╭──

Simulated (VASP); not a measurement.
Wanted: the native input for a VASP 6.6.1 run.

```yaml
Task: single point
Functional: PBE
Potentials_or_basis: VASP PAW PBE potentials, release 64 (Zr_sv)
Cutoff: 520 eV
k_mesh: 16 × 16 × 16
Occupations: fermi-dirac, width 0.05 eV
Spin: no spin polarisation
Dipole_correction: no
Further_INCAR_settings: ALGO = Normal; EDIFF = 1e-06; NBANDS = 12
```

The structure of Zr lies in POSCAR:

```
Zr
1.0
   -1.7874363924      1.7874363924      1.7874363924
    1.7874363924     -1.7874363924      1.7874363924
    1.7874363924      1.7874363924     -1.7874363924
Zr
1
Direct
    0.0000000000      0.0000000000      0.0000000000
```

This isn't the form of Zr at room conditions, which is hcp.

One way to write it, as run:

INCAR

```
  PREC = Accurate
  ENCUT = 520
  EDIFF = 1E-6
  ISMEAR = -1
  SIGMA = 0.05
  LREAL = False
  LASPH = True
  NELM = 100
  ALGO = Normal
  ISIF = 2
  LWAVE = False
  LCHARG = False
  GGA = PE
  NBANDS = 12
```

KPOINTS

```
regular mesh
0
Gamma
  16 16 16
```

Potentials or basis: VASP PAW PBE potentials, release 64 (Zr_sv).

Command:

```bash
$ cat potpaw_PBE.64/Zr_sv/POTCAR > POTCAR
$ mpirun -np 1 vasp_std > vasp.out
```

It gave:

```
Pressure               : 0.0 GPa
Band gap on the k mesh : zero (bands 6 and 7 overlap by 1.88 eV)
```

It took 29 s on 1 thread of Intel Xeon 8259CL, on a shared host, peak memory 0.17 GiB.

╰──

What is needed is an exact copy of the entries from their first line down to the line with "This isn't the", that line included, and nothing beyond it.

Worked solution
Simulated (VASP); not a measurement.
Wanted: the native input for a VASP 6.6.1 run.

```yaml
Task: single point
Functional: PBE
Potentials_or_basis: VASP PAW PBE potentials, release 64 (Zr_sv)
Cutoff: 520 eV
k_mesh: 16 × 16 × 16
Occupations: fermi-dirac, width 0.05 eV
Spin: no spin polarisation
Dipole_correction: no
Further_INCAR_settings: ALGO = Normal; EDIFF = 1e-06; NBANDS = 12
```

The structure of Zr lies in POSCAR:

```
Zr
1.0
   -1.7874363924      1.7874363924      1.7874363924
    1.7874363924     -1.7874363924      1.7874363924
    1.7874363924      1.7874363924     -1.7874363924
Zr
1
Direct
    0.0000000000      0.0000000000      0.0000000000
```

This isn't the form of Zr at room conditions, which is hcp.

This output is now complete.